[[ Dataset extract open ]]

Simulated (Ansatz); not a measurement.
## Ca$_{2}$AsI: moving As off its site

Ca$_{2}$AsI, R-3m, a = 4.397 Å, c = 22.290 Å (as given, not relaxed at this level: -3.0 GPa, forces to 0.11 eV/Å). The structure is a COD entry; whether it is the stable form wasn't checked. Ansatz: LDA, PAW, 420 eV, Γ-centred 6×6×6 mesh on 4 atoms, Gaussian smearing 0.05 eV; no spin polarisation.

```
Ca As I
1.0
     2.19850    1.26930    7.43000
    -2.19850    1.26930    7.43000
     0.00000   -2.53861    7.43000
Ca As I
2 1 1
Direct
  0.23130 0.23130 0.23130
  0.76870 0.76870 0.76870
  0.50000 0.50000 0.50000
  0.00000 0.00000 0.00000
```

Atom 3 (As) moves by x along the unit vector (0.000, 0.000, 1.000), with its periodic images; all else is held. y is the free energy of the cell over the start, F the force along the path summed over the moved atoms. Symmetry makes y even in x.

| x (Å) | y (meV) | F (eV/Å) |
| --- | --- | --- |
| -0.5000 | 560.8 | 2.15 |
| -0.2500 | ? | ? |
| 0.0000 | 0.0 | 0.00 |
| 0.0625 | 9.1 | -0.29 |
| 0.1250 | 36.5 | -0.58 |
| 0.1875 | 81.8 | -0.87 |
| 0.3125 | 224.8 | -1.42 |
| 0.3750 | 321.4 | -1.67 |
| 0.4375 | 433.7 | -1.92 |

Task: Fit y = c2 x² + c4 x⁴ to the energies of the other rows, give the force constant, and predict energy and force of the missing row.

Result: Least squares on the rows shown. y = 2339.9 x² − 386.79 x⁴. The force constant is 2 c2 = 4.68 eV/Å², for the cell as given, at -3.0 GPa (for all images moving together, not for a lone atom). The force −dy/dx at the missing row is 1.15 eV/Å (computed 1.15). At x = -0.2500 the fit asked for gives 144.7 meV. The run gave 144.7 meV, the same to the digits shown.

[[ Dataset extract closed ]]

- Assigned task: Could you restate word for word the lines above from the one containing "-0.2500 | ? | ? |" through the one containing "433.7 | -1.92 |", both included, and nothing else?

- Task result:
| -0.2500 | ? | ? |
| 0.0000 | 0.0 | 0.00 |
| 0.0625 | 9.1 | -0.29 |
| 0.1250 | 36.5 | -0.58 |
| 0.1875 | 81.8 | -0.87 |
| 0.3125 | 224.8 | -1.42 |
| 0.3750 | 321.4 | -1.67 |
| 0.4375 | 433.7 | -1.92 |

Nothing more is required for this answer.